• Material shown
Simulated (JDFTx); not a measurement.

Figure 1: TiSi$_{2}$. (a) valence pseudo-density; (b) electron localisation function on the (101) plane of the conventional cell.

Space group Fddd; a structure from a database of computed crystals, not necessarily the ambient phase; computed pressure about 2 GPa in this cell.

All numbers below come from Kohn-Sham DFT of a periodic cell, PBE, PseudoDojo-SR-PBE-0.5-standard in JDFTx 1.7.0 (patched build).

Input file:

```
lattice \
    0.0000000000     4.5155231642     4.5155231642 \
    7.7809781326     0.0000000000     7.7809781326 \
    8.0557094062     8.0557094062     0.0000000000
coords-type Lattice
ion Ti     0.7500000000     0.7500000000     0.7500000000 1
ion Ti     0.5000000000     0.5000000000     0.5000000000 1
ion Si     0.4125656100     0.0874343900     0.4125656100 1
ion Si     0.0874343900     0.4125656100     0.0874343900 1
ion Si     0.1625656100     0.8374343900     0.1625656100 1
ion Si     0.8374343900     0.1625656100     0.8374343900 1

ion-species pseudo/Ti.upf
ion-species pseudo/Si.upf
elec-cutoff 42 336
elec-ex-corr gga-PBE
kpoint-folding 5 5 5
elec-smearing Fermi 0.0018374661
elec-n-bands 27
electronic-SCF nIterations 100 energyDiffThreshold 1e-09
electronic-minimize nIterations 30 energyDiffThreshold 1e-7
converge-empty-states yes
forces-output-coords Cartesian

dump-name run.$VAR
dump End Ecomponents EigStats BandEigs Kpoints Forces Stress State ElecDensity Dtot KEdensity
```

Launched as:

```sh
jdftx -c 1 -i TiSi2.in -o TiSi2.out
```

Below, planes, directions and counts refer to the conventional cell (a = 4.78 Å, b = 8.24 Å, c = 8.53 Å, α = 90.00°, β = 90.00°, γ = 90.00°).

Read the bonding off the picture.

• Assignment
Give back exactly the material above from its opening line to the line bearing "Below, planes, directions".

• Task response
Simulated (JDFTx); not a measurement.

Figure 1: TiSi$_{2}$. (a) valence pseudo-density; (b) electron localisation function on the (101) plane of the conventional cell.

Space group Fddd; a structure from a database of computed crystals, not necessarily the ambient phase; computed pressure about 2 GPa in this cell.

All numbers below come from Kohn-Sham DFT of a periodic cell, PBE, PseudoDojo-SR-PBE-0.5-standard in JDFTx 1.7.0 (patched build).

Input file:

```
lattice \
    0.0000000000     4.5155231642     4.5155231642 \
    7.7809781326     0.0000000000     7.7809781326 \
    8.0557094062     8.0557094062     0.0000000000
coords-type Lattice
ion Ti     0.7500000000     0.7500000000     0.7500000000 1
ion Ti     0.5000000000     0.5000000000     0.5000000000 1
ion Si     0.4125656100     0.0874343900     0.4125656100 1
ion Si     0.0874343900     0.4125656100     0.0874343900 1
ion Si     0.1625656100     0.8374343900     0.1625656100 1
ion Si     0.8374343900     0.1625656100     0.8374343900 1

ion-species pseudo/Ti.upf
ion-species pseudo/Si.upf
elec-cutoff 42 336
elec-ex-corr gga-PBE
kpoint-folding 5 5 5
elec-smearing Fermi 0.0018374661
elec-n-bands 27
electronic-SCF nIterations 100 energyDiffThreshold 1e-09
electronic-minimize nIterations 30 energyDiffThreshold 1e-7
converge-empty-states yes
forces-output-coords Cartesian

dump-name run.$VAR
dump End Ecomponents EigStats BandEigs Kpoints Forces Stress State ElecDensity Dtot KEdensity
```

Launched as:

```sh
jdftx -c 1 -i TiSi2.in -o TiSi2.out
```

Below, planes, directions and counts refer to the conventional cell (a = 4.78 Å, b = 8.24 Å, c = 8.53 Å, α = 90.00°, β = 90.00°, γ = 90.00°).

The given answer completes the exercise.